### ACTION ITEM
An exact reprint of all the records is the expected answer.

BEGIN SUPPLIED ENTRIES

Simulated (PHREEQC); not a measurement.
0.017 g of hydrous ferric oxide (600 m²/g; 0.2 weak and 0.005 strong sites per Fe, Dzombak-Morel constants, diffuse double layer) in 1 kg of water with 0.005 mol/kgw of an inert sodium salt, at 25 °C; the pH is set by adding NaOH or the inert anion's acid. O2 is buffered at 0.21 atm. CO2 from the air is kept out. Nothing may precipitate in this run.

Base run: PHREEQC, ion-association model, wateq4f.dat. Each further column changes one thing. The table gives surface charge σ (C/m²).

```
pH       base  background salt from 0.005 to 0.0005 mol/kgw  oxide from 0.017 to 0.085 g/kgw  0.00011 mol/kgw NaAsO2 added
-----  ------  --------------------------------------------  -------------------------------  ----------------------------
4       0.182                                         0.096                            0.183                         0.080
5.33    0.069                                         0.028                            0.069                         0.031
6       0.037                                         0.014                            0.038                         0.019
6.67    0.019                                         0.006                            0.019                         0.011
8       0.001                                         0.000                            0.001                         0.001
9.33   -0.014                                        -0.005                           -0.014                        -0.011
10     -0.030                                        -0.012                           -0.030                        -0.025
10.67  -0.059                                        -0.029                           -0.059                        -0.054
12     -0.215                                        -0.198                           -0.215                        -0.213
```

END SUPPLIED ENTRIES

### WRITTEN SOLUTION
Simulated (PHREEQC); not a measurement.
0.017 g of hydrous ferric oxide (600 m²/g; 0.2 weak and 0.005 strong sites per Fe, Dzombak-Morel constants, diffuse double layer) in 1 kg of water with 0.005 mol/kgw of an inert sodium salt, at 25 °C; the pH is set by adding NaOH or the inert anion's acid. O2 is buffered at 0.21 atm. CO2 from the air is kept out. Nothing may precipitate in this run.

Base run: PHREEQC, ion-association model, wateq4f.dat. Each further column changes one thing. The table gives surface charge σ (C/m²).

```
pH       base  background salt from 0.005 to 0.0005 mol/kgw  oxide from 0.017 to 0.085 g/kgw  0.00011 mol/kgw NaAsO2 added
-----  ------  --------------------------------------------  -------------------------------  ----------------------------
4       0.182                                         0.096                            0.183                         0.080
5.33    0.069                                         0.028                            0.069                         0.031
6       0.037                                         0.014                            0.038                         0.019
6.67    0.019                                         0.006                            0.019                         0.011
8       0.001                                         0.000                            0.001                         0.001
9.33   -0.014                                        -0.005                           -0.014                        -0.011
10     -0.030                                        -0.012                           -0.030                        -0.025
10.67  -0.059                                        -0.029                           -0.059                        -0.054
12     -0.215                                        -0.198                           -0.215                        -0.213
```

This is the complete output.